Exercise: Exactly as written, restate the material below from its first line through the line containing "Ansatz 0.2.0; Kohn-Sham", and stop there.

Given entries:

================

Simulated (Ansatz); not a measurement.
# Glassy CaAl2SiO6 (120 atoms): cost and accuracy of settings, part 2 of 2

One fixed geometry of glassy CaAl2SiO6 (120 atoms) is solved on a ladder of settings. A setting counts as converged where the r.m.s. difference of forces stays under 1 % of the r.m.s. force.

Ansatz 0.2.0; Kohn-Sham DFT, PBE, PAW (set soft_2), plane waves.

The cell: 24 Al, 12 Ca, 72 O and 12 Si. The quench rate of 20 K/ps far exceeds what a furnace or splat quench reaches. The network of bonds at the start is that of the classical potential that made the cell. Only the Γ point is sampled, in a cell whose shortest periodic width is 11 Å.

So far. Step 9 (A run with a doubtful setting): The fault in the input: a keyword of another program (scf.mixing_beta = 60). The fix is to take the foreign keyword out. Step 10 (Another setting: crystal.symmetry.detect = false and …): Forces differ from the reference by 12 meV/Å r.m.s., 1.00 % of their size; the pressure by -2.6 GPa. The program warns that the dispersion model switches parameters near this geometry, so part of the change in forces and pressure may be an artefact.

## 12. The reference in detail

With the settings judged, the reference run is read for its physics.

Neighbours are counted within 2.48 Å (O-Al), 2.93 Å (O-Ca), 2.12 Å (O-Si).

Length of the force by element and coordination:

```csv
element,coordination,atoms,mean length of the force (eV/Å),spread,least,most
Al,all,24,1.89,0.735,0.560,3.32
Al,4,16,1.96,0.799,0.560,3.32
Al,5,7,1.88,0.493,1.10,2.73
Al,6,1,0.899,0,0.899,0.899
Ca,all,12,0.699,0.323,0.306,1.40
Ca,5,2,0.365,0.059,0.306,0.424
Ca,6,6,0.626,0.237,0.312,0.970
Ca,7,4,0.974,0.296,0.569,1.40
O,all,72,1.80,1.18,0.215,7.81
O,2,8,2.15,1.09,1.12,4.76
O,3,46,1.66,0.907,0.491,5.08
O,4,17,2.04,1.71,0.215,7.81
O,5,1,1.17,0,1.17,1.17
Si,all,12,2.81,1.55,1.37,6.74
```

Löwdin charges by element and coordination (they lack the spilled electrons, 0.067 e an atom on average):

================

Answer space:
Simulated (Ansatz); not a measurement.
# Glassy CaAl2SiO6 (120 atoms): cost and accuracy of settings, part 2 of 2

One fixed geometry of glassy CaAl2SiO6 (120 atoms) is solved on a ladder of settings. A setting counts as converged where the r.m.s. difference of forces stays under 1 % of the r.m.s. force.

Ansatz 0.2.0; Kohn-Sham DFT, PBE, PAW (set soft_2), plane waves.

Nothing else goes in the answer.